→ **Brief**
Start at the line in the entries below that contains "Y 2 | 8.73 |", stop at the line that contains "F 7 | 6.61 |", and output exactly the lines in that span, both ends included.

★ ★ ★ ★

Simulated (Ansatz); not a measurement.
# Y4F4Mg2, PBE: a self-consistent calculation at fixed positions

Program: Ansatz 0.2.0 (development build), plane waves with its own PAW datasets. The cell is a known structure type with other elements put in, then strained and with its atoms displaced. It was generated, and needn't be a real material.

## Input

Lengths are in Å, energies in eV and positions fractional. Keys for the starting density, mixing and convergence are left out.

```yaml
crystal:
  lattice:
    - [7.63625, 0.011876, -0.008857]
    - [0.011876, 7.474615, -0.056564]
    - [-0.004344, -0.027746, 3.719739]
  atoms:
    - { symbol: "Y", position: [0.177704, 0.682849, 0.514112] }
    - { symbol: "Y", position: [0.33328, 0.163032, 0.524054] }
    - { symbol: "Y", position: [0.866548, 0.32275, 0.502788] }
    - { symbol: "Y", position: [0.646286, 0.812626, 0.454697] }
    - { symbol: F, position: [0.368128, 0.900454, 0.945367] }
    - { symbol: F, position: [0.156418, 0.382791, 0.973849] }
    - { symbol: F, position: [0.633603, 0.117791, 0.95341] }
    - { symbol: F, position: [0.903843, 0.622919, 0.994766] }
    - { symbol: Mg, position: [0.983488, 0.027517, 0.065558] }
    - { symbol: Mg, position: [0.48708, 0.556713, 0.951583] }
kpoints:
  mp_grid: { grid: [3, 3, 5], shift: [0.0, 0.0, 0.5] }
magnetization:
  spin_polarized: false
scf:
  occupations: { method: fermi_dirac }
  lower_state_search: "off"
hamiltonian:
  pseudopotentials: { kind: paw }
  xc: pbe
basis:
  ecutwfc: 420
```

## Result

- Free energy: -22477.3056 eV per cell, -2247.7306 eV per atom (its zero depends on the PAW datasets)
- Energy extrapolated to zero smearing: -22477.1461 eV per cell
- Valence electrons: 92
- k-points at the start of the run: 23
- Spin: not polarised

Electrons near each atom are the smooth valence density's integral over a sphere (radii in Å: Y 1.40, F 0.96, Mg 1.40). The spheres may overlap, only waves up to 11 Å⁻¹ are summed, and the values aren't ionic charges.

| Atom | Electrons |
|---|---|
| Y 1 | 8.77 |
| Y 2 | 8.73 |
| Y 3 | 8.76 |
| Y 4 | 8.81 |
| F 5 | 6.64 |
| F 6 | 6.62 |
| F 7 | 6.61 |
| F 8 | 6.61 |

★ ★ ★ ★

→ **Task answer**
| Y 2 | 8.73 |
| Y 3 | 8.76 |
| Y 4 | 8.81 |
| F 5 | 6.64 |
| F 6 | 6.62 |
| F 7 | 6.61 |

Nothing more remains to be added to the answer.